WORK REQUEST: Type out every entry again, character for character.

---------------

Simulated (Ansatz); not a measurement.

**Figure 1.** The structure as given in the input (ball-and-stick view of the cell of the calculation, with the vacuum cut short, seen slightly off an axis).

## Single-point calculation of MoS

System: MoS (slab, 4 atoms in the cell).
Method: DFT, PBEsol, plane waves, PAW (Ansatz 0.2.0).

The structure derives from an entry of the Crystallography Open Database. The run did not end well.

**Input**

---------------

RESPONSE AREA:
Simulated (Ansatz); not a measurement.

**Figure 1.** The structure as given in the input (ball-and-stick view of the cell of the calculation, with the vacuum cut short, seen slightly off an axis).

## Single-point calculation of MoS

System: MoS (slab, 4 atoms in the cell).
Method: DFT, PBEsol, plane waves, PAW (Ansatz 0.2.0).

The structure derives from an entry of the Crystallography Open Database. The run did not end well.

**Input**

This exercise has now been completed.